**STORED DATA:**
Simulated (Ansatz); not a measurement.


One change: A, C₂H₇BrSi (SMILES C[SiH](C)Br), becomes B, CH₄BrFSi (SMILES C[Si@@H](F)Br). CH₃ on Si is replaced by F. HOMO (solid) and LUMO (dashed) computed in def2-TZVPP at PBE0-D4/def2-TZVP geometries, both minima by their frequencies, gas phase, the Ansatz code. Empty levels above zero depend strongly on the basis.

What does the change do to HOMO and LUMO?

**REQUIREMENT:** Copy the records above, keeping every word the same.

**ANSWER AREA:**
Simulated (Ansatz); not a measurement.


One change: A, C₂H₇BrSi (SMILES C[SiH](C)Br), becomes B, CH₄BrFSi (SMILES C[Si@@H](F)Br). CH₃ on Si is replaced by F. HOMO (solid) and LUMO (dashed) computed in def2-TZVPP at PBE0-D4/def2-TZVP geometries, both minima by their frequencies, gas phase, the Ansatz code. Empty levels above zero depend strongly on the basis.

What does the change do to HOMO and LUMO?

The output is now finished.